Study material:
-------------------------

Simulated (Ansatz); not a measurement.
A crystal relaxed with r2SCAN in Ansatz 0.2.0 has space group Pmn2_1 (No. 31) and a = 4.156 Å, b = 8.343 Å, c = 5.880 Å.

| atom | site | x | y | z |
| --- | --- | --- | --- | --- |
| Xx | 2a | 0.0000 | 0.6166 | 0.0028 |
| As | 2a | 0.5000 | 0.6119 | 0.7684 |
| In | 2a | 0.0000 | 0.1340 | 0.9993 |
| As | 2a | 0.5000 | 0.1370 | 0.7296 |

-------------------------

Task item: A verbatim transcription of all the entries above is required.

Worked solution:
Simulated (Ansatz); not a measurement.
A crystal relaxed with r2SCAN in Ansatz 0.2.0 has space group Pmn2_1 (No. 31) and a = 4.156 Å, b = 8.343 Å, c = 5.880 Å.

| atom | site | x | y | z |
| --- | --- | --- | --- | --- |
| Xx | 2a | 0.0000 | 0.6166 | 0.0028 |
| As | 2a | 0.5000 | 0.6119 | 0.7684 |
| In | 2a | 0.0000 | 0.1340 | 0.9993 |
| As | 2a | 0.5000 | 0.1370 | 0.7296 |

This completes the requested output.